+-------+

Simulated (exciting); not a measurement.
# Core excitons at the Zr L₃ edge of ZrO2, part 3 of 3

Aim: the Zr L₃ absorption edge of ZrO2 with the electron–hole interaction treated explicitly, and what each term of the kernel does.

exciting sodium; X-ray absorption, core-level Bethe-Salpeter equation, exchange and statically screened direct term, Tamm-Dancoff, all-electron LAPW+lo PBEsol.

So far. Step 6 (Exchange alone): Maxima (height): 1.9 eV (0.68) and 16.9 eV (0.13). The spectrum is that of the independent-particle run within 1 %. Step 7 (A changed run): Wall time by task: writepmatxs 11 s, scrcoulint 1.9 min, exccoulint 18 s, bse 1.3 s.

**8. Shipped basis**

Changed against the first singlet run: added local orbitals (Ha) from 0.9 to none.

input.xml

+-------+

Required action
Nothing in the listing may be left out; repeat it all exactly.

Task solution
Simulated (exciting); not a measurement.
# Core excitons at the Zr L₃ edge of ZrO2, part 3 of 3

Aim: the Zr L₃ absorption edge of ZrO2 with the electron–hole interaction treated explicitly, and what each term of the kernel does.

exciting sodium; X-ray absorption, core-level Bethe-Salpeter equation, exchange and statically screened direct term, Tamm-Dancoff, all-electron LAPW+lo PBEsol.

So far. Step 6 (Exchange alone): Maxima (height): 1.9 eV (0.68) and 16.9 eV (0.13). The spectrum is that of the independent-particle run within 1 %. Step 7 (A changed run): Wall time by task: writepmatxs 11 s, scrcoulint 1.9 min, exccoulint 18 s, bse 1.3 s.

**8. Shipped basis**

Changed against the first singlet run: added local orbitals (Ha) from 0.9 to none.

input.xml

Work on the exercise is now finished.